Extracted information –
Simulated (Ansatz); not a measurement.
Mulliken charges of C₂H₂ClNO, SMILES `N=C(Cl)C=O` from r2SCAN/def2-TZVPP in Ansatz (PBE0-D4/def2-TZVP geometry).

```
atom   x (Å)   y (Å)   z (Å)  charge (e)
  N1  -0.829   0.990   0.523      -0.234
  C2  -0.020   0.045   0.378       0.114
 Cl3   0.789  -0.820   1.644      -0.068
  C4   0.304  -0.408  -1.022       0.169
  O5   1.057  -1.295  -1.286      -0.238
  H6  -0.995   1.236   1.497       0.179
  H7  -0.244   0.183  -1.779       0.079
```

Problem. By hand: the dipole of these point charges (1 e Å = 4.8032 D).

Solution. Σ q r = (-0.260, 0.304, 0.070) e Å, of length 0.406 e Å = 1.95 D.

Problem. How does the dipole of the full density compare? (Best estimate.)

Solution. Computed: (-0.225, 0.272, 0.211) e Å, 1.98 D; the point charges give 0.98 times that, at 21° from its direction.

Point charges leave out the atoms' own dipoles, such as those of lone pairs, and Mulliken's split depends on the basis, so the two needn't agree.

Activity – Transcribe the full listing exactly, omitting nothing.

Your response –
Simulated (Ansatz); not a measurement.
Mulliken charges of C₂H₂ClNO, SMILES `N=C(Cl)C=O` from r2SCAN/def2-TZVPP in Ansatz (PBE0-D4/def2-TZVP geometry).

```
atom   x (Å)   y (Å)   z (Å)  charge (e)
  N1  -0.829   0.990   0.523      -0.234
  C2  -0.020   0.045   0.378       0.114
 Cl3   0.789  -0.820   1.644      -0.068
  C4   0.304  -0.408  -1.022       0.169
  O5   1.057  -1.295  -1.286      -0.238
  H6  -0.995   1.236   1.497       0.179
  H7  -0.244   0.183  -1.779       0.079
```

Problem. By hand: the dipole of these point charges (1 e Å = 4.8032 D).

Solution. Σ q r = (-0.260, 0.304, 0.070) e Å, of length 0.406 e Å = 1.95 D.

Problem. How does the dipole of the full density compare? (Best estimate.)

Solution. Computed: (-0.225, 0.272, 0.211) e Å, 1.98 D; the point charges give 0.98 times that, at 21° from its direction.

Point charges leave out the atoms' own dipoles, such as those of lone pairs, and Mulliken's split depends on the basis, so the two needn't agree.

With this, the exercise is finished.